(Beginning of Recorded data)

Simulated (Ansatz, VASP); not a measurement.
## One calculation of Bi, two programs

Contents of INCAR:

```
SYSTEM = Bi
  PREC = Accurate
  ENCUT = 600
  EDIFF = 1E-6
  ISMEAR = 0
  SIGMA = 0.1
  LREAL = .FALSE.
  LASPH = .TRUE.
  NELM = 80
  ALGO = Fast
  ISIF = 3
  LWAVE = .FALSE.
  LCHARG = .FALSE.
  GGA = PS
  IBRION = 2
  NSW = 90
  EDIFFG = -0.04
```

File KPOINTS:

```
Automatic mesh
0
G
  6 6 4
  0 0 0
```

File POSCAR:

(End of Recorded data)

**Work item**: Write out the listing once more, matching it exactly.

**Written response**:
Simulated (Ansatz, VASP); not a measurement.
## One calculation of Bi, two programs

Contents of INCAR:

```
SYSTEM = Bi
  PREC = Accurate
  ENCUT = 600
  EDIFF = 1E-6
  ISMEAR = 0
  SIGMA = 0.1
  LREAL = .FALSE.
  LASPH = .TRUE.
  NELM = 80
  ALGO = Fast
  ISIF = 3
  LWAVE = .FALSE.
  LCHARG = .FALSE.
  GGA = PS
  IBRION = 2
  NSW = 90
  EDIFFG = -0.04
```

File KPOINTS:

```
Automatic mesh
0
G
  6 6 4
  0 0 0
```

File POSCAR:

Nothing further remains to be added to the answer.